» **Brief**:
Transcribe word for word the lines below from the line with "Program: Ansatz 0.2.0" through the line with "- Free energy: -21588.7160", ends included.

» **Recorded information**:
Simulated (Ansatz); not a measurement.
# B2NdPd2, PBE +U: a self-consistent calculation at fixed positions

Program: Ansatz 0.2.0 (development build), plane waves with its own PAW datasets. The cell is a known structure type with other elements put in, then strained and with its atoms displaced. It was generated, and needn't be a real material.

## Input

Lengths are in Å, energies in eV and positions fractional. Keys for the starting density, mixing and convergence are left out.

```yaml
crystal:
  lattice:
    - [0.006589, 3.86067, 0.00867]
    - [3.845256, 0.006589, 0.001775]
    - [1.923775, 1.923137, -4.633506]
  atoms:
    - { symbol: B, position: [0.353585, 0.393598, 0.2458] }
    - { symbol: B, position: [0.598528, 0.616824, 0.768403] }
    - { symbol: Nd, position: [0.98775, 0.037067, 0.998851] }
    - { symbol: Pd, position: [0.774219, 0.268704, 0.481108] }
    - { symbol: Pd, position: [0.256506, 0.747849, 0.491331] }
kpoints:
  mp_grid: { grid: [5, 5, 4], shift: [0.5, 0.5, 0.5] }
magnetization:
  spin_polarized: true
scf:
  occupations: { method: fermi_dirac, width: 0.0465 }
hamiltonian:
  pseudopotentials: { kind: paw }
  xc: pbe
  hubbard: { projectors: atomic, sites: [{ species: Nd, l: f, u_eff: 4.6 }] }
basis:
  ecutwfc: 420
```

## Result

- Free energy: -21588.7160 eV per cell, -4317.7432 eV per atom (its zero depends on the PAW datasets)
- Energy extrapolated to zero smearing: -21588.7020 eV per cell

» **Response**:
Program: Ansatz 0.2.0 (development build), plane waves with its own PAW datasets. The cell is a known structure type with other elements put in, then strained and with its atoms displaced. It was generated, and needn't be a real material.

## Input

Lengths are in Å, energies in eV and positions fractional. Keys for the starting density, mixing and convergence are left out.

```yaml
crystal:
  lattice:
    - [0.006589, 3.86067, 0.00867]
    - [3.845256, 0.006589, 0.001775]
    - [1.923775, 1.923137, -4.633506]
  atoms:
    - { symbol: B, position: [0.353585, 0.393598, 0.2458] }
    - { symbol: B, position: [0.598528, 0.616824, 0.768403] }
    - { symbol: Nd, position: [0.98775, 0.037067, 0.998851] }
    - { symbol: Pd, position: [0.774219, 0.268704, 0.481108] }
    - { symbol: Pd, position: [0.256506, 0.747849, 0.491331] }
kpoints:
  mp_grid: { grid: [5, 5, 4], shift: [0.5, 0.5, 0.5] }
magnetization:
  spin_polarized: true
scf:
  occupations: { method: fermi_dirac, width: 0.0465 }
hamiltonian:
  pseudopotentials: { kind: paw }
  xc: pbe
  hubbard: { projectors: atomic, sites: [{ species: Nd, l: f, u_eff: 4.6 }] }
basis:
  ecutwfc: 420
```

## Result

- Free energy: -21588.7160 eV per cell, -4317.7432 eV per atom (its zero depends on the PAW datasets)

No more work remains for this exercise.